**Material supplied:**
═══
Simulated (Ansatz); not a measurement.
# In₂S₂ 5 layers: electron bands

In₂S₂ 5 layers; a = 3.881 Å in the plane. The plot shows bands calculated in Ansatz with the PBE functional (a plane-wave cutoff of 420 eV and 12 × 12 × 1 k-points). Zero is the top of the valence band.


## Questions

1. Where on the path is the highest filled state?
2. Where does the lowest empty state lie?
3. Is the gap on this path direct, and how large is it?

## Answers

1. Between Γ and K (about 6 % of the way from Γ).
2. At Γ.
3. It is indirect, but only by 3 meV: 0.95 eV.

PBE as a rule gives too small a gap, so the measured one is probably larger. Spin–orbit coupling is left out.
═══

**Work request:**
Lines from the start of the material through the line containing "In₂S₂ 5 layers;" are wanted. Write them out exactly.

**Solution:**
Simulated (Ansatz); not a measurement.
# In₂S₂ 5 layers: electron bands

In₂S₂ 5 layers; a = 3.881 Å in the plane. The plot shows bands calculated in Ansatz with the PBE functional (a plane-wave cutoff of 420 eV and 12 × 12 × 1 k-points). Zero is the top of the valence band.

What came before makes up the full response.